Data section:
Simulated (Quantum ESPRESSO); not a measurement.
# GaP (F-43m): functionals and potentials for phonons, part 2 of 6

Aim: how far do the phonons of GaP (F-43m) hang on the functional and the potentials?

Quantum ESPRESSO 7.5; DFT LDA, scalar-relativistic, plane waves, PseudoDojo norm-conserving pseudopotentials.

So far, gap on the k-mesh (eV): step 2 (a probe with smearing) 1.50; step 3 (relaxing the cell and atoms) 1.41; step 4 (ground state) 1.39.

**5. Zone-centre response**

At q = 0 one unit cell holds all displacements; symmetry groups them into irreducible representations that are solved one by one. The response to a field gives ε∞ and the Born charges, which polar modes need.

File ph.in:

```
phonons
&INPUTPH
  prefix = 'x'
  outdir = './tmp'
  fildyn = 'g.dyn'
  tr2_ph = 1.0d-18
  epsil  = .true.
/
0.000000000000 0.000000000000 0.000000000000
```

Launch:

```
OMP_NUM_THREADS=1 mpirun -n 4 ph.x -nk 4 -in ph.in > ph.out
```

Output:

Assignment: Copy the whole listing down exactly.

Written response:
Simulated (Quantum ESPRESSO); not a measurement.
# GaP (F-43m): functionals and potentials for phonons, part 2 of 6

Aim: how far do the phonons of GaP (F-43m) hang on the functional and the potentials?

Quantum ESPRESSO 7.5; DFT LDA, scalar-relativistic, plane waves, PseudoDojo norm-conserving pseudopotentials.

So far, gap on the k-mesh (eV): step 2 (a probe with smearing) 1.50; step 3 (relaxing the cell and atoms) 1.41; step 4 (ground state) 1.39.

**5. Zone-centre response**

At q = 0 one unit cell holds all displacements; symmetry groups them into irreducible representations that are solved one by one. The response to a field gives ε∞ and the Born charges, which polar modes need.

File ph.in:

```
phonons
&INPUTPH
  prefix = 'x'
  outdir = './tmp'
  fildyn = 'g.dyn'
  tr2_ph = 1.0d-18
  epsil  = .true.
/
0.000000000000 0.000000000000 0.000000000000
```

Launch:

```
OMP_NUM_THREADS=1 mpirun -n 4 ph.x -nk 4 -in ph.in > ph.out
```

Output:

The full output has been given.